Recorded data:
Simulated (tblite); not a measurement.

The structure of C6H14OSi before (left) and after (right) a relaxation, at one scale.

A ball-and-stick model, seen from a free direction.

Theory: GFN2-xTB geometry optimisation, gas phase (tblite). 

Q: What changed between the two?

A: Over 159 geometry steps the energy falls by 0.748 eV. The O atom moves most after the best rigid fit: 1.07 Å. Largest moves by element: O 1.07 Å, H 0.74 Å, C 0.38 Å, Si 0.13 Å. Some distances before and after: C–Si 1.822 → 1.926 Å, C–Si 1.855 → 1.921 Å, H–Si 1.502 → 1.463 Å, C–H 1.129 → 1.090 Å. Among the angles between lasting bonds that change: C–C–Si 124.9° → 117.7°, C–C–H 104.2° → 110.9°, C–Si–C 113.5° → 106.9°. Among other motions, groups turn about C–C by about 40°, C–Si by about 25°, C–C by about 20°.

Activity: Every entry above needs to be copied exactly.

Worked solution:
Simulated (tblite); not a measurement.

The structure of C6H14OSi before (left) and after (right) a relaxation, at one scale.

A ball-and-stick model, seen from a free direction.

Theory: GFN2-xTB geometry optimisation, gas phase (tblite). 

Q: What changed between the two?

A: Over 159 geometry steps the energy falls by 0.748 eV. The O atom moves most after the best rigid fit: 1.07 Å. Largest moves by element: O 1.07 Å, H 0.74 Å, C 0.38 Å, Si 0.13 Å. Some distances before and after: C–Si 1.822 → 1.926 Å, C–Si 1.855 → 1.921 Å, H–Si 1.502 → 1.463 Å, C–H 1.129 → 1.090 Å. Among the angles between lasting bonds that change: C–C–Si 124.9° → 117.7°, C–C–H 104.2° → 110.9°, C–Si–C 113.5° → 106.9°. Among other motions, groups turn about C–C by about 40°, C–Si by about 25°, C–C by about 20°.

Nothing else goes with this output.